### Work item
An exact copy of the listing is needed, with every line kept.

### Raw data
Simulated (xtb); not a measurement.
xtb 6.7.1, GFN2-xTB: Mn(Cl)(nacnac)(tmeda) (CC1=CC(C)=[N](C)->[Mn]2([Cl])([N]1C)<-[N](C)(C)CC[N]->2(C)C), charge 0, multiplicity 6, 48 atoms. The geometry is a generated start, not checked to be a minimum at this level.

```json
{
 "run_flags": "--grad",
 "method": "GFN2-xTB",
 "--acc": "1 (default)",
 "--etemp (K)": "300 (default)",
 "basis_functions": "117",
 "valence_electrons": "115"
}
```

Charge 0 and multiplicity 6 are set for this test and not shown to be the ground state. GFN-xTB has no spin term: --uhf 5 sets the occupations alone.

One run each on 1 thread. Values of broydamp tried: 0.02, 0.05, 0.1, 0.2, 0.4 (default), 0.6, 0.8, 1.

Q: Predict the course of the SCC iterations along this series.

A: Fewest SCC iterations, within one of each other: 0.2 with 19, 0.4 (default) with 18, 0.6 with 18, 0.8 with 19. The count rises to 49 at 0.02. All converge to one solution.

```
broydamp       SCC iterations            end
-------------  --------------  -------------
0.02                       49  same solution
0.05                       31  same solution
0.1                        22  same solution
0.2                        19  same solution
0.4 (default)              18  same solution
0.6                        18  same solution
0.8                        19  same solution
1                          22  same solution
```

### Answer box
Simulated (xtb); not a measurement.
xtb 6.7.1, GFN2-xTB: Mn(Cl)(nacnac)(tmeda) (CC1=CC(C)=[N](C)->[Mn]2([Cl])([N]1C)<-[N](C)(C)CC[N]->2(C)C), charge 0, multiplicity 6, 48 atoms. The geometry is a generated start, not checked to be a minimum at this level.

```json
{
 "run_flags": "--grad",
 "method": "GFN2-xTB",
 "--acc": "1 (default)",
 "--etemp (K)": "300 (default)",
 "basis_functions": "117",
 "valence_electrons": "115"
}
```

Charge 0 and multiplicity 6 are set for this test and not shown to be the ground state. GFN-xTB has no spin term: --uhf 5 sets the occupations alone.

One run each on 1 thread. Values of broydamp tried: 0.02, 0.05, 0.1, 0.2, 0.4 (default), 0.6, 0.8, 1.

Q: Predict the course of the SCC iterations along this series.

A: Fewest SCC iterations, within one of each other: 0.2 with 19, 0.4 (default) with 18, 0.6 with 18, 0.8 with 19. The count rises to 49 at 0.02. All converge to one solution.

```
broydamp       SCC iterations            end
-------------  --------------  -------------
0.02                       49  same solution
0.05                       31  same solution
0.1                        22  same solution
0.2                        19  same solution
0.4 (default)              18  same solution
0.6                        18  same solution
0.8                        19  same solution
1                          22  same solution
```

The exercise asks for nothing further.